ACTIVITY. Could you set down all of the data again, exactly as it stands?

============================================================
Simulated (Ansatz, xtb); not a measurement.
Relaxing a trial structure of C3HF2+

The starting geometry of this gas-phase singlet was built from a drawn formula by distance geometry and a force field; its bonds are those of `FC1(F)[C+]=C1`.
============================================================

EXERCISE SOLUTION.
Simulated (Ansatz, xtb); not a measurement.
Relaxing a trial structure of C3HF2+

The starting geometry of this gas-phase singlet was built from a drawn formula by distance geometry and a force field; its bonds are those of `FC1(F)[C+]=C1`.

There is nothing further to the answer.